++++ Stored data ++++

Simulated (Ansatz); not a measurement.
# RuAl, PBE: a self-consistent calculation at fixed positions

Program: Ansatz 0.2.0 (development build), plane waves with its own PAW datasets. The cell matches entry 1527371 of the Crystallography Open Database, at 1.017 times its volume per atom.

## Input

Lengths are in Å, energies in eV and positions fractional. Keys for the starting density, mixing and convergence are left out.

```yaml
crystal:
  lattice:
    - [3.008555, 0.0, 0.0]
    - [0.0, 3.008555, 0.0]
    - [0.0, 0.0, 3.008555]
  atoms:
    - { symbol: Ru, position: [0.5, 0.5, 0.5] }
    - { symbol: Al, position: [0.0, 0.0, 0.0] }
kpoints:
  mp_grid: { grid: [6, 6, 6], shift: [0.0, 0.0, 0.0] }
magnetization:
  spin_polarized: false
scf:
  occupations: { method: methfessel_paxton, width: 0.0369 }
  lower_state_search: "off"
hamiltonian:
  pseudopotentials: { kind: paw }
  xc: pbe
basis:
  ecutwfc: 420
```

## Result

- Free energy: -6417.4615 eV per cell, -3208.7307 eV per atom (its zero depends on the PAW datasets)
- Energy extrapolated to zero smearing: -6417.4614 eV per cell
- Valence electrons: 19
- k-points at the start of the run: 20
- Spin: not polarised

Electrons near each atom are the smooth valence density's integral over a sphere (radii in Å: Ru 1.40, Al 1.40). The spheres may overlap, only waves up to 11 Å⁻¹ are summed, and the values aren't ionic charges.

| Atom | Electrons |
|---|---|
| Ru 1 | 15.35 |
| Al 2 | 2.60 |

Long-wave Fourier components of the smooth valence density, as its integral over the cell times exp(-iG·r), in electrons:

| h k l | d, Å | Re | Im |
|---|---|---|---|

++++

Required action: Your task is to restate all of the records above word for word.

Worked solution:
Simulated (Ansatz); not a measurement.
# RuAl, PBE: a self-consistent calculation at fixed positions

Program: Ansatz 0.2.0 (development build), plane waves with its own PAW datasets. The cell matches entry 1527371 of the Crystallography Open Database, at 1.017 times its volume per atom.

## Input

Lengths are in Å, energies in eV and positions fractional. Keys for the starting density, mixing and convergence are left out.

```yaml
crystal:
  lattice:
    - [3.008555, 0.0, 0.0]
    - [0.0, 3.008555, 0.0]
    - [0.0, 0.0, 3.008555]
  atoms:
    - { symbol: Ru, position: [0.5, 0.5, 0.5] }
    - { symbol: Al, position: [0.0, 0.0, 0.0] }
kpoints:
  mp_grid: { grid: [6, 6, 6], shift: [0.0, 0.0, 0.0] }
magnetization:
  spin_polarized: false
scf:
  occupations: { method: methfessel_paxton, width: 0.0369 }
  lower_state_search: "off"
hamiltonian:
  pseudopotentials: { kind: paw }
  xc: pbe
basis:
  ecutwfc: 420
```

## Result

- Free energy: -6417.4615 eV per cell, -3208.7307 eV per atom (its zero depends on the PAW datasets)
- Energy extrapolated to zero smearing: -6417.4614 eV per cell
- Valence electrons: 19
- k-points at the start of the run: 20
- Spin: not polarised

Electrons near each atom are the smooth valence density's integral over a sphere (radii in Å: Ru 1.40, Al 1.40). The spheres may overlap, only waves up to 11 Å⁻¹ are summed, and the values aren't ionic charges.

| Atom | Electrons |
|---|---|
| Ru 1 | 15.35 |
| Al 2 | 2.60 |

Long-wave Fourier components of the smooth valence density, as its integral over the cell times exp(-iG·r), in electrons:

| h k l | d, Å | Re | Im |
|---|---|---|---|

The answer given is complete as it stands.